Information provided -
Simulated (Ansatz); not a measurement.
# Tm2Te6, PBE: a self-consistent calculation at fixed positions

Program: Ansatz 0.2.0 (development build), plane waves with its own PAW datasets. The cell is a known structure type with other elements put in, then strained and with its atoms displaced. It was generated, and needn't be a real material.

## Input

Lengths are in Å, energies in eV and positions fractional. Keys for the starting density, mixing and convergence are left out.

Task item - Write out the material above exactly and in full.

Solution -
Simulated (Ansatz); not a measurement.
# Tm2Te6, PBE: a self-consistent calculation at fixed positions

Program: Ansatz 0.2.0 (development build), plane waves with its own PAW datasets. The cell is a known structure type with other elements put in, then strained and with its atoms displaced. It was generated, and needn't be a real material.

## Input

Lengths are in Å, energies in eV and positions fractional. Keys for the starting density, mixing and convergence are left out.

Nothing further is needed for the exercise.